● REQUIREMENT: Quote verbatim the span of lines that begins the listing below and closes with the line containing "### Step 2.".

● INPUT DATA:
--------
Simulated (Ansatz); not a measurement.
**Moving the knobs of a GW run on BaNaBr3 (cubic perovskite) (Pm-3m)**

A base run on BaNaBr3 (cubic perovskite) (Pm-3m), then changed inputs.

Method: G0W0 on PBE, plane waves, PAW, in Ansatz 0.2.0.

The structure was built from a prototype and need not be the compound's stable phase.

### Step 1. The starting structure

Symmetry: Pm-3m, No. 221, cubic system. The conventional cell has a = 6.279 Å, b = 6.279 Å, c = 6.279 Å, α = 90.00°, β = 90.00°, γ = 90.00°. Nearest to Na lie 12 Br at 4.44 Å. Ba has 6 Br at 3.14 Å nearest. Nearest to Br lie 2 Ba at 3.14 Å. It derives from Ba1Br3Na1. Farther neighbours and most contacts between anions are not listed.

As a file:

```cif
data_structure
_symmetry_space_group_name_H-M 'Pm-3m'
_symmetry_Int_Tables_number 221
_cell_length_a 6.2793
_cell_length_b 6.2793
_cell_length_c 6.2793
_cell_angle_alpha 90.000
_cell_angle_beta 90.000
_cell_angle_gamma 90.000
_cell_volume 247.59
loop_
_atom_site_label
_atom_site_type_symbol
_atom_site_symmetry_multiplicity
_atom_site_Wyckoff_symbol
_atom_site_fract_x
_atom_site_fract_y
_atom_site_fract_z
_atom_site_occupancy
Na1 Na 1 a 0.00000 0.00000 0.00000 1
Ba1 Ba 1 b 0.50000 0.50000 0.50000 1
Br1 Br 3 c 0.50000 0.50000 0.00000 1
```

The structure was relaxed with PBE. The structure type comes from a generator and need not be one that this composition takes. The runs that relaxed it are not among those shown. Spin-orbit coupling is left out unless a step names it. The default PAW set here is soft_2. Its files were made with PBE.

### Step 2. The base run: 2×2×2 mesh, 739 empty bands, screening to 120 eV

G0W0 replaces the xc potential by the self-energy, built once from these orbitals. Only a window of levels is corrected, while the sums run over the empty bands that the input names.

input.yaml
--------

● RESPONSE BOX:
Simulated (Ansatz); not a measurement.
**Moving the knobs of a GW run on BaNaBr3 (cubic perovskite) (Pm-3m)**

A base run on BaNaBr3 (cubic perovskite) (Pm-3m), then changed inputs.

Method: G0W0 on PBE, plane waves, PAW, in Ansatz 0.2.0.

The structure was built from a prototype and need not be the compound's stable phase.

### Step 1. The starting structure

Symmetry: Pm-3m, No. 221, cubic system. The conventional cell has a = 6.279 Å, b = 6.279 Å, c = 6.279 Å, α = 90.00°, β = 90.00°, γ = 90.00°. Nearest to Na lie 12 Br at 4.44 Å. Ba has 6 Br at 3.14 Å nearest. Nearest to Br lie 2 Ba at 3.14 Å. It derives from Ba1Br3Na1. Farther neighbours and most contacts between anions are not listed.

As a file:

```cif
data_structure
_symmetry_space_group_name_H-M 'Pm-3m'
_symmetry_Int_Tables_number 221
_cell_length_a 6.2793
_cell_length_b 6.2793
_cell_length_c 6.2793
_cell_angle_alpha 90.000
_cell_angle_beta 90.000
_cell_angle_gamma 90.000
_cell_volume 247.59
loop_
_atom_site_label
_atom_site_type_symbol
_atom_site_symmetry_multiplicity
_atom_site_Wyckoff_symbol
_atom_site_fract_x
_atom_site_fract_y
_atom_site_fract_z
_atom_site_occupancy
Na1 Na 1 a 0.00000 0.00000 0.00000 1
Ba1 Ba 1 b 0.50000 0.50000 0.50000 1
Br1 Br 3 c 0.50000 0.50000 0.00000 1
```

The structure was relaxed with PBE. The structure type comes from a generator and need not be one that this composition takes. The runs that relaxed it are not among those shown. Spin-orbit coupling is left out unless a step names it. The default PAW set here is soft_2. Its files were made with PBE.

### Step 2. The base run: 2×2×2 mesh, 739 empty bands, screening to 120 eV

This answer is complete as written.